- Work order
Which lines come from the start of the records through the line that holds "Protocol: conformer search, at"? Write them out word for word.

########################################

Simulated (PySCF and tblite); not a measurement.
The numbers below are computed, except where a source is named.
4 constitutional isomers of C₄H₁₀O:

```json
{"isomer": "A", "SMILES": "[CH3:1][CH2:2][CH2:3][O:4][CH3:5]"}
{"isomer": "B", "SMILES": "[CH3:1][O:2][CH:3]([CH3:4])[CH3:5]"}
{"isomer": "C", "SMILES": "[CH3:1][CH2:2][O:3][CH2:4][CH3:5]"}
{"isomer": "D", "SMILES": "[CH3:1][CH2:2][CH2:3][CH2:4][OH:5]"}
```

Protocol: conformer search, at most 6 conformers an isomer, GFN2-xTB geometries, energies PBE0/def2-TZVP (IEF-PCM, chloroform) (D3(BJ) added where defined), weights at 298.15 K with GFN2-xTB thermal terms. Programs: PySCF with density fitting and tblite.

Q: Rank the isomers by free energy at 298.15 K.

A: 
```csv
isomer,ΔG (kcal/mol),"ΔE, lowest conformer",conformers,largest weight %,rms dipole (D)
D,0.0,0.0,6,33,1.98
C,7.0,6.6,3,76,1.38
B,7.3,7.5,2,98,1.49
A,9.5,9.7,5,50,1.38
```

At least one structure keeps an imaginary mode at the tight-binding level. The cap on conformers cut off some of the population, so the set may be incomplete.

########################################

- Task solution
Simulated (PySCF and tblite); not a measurement.
The numbers below are computed, except where a source is named.
4 constitutional isomers of C₄H₁₀O:

```json
{"isomer": "A", "SMILES": "[CH3:1][CH2:2][CH2:3][O:4][CH3:5]"}
{"isomer": "B", "SMILES": "[CH3:1][O:2][CH:3]([CH3:4])[CH3:5]"}
{"isomer": "C", "SMILES": "[CH3:1][CH2:2][O:3][CH2:4][CH3:5]"}
{"isomer": "D", "SMILES": "[CH3:1][CH2:2][CH2:3][CH2:4][OH:5]"}
```

Protocol: conformer search, at most 6 conformers an isomer, GFN2-xTB geometries, energies PBE0/def2-TZVP (IEF-PCM, chloroform) (D3(BJ) added where defined), weights at 298.15 K with GFN2-xTB thermal terms. Programs: PySCF with density fitting and tblite.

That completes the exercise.